*** EXCERPTED DATA Section Begins ***

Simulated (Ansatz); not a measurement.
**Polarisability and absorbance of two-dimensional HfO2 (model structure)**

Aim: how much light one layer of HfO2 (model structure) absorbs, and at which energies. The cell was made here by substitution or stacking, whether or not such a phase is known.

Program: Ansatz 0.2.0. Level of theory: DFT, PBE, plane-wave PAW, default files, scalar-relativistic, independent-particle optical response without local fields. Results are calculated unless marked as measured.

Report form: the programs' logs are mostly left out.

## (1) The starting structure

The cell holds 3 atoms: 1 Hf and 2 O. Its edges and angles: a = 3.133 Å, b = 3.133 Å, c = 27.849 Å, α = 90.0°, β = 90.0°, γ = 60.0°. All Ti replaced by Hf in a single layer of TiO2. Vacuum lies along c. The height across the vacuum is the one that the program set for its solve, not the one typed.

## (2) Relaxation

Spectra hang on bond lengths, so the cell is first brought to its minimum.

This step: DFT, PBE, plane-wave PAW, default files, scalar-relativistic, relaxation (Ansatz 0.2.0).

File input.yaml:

*** EXCERPTED DATA Section Ends ***

- [REQUIREMENT] Return the listing above verbatim.

- [EXERCISE RESULT]
Simulated (Ansatz); not a measurement.
**Polarisability and absorbance of two-dimensional HfO2 (model structure)**

Aim: how much light one layer of HfO2 (model structure) absorbs, and at which energies. The cell was made here by substitution or stacking, whether or not such a phase is known.

Program: Ansatz 0.2.0. Level of theory: DFT, PBE, plane-wave PAW, default files, scalar-relativistic, independent-particle optical response without local fields. Results are calculated unless marked as measured.

Report form: the programs' logs are mostly left out.

## (1) The starting structure

The cell holds 3 atoms: 1 Hf and 2 O. Its edges and angles: a = 3.133 Å, b = 3.133 Å, c = 27.849 Å, α = 90.0°, β = 90.0°, γ = 60.0°. All Ti replaced by Hf in a single layer of TiO2. Vacuum lies along c. The height across the vacuum is the one that the program set for its solve, not the one typed.

## (2) Relaxation

Spectra hang on bond lengths, so the cell is first brought to its minimum.

This step: DFT, PBE, plane-wave PAW, default files, scalar-relativistic, relaxation (Ansatz 0.2.0).

File input.yaml:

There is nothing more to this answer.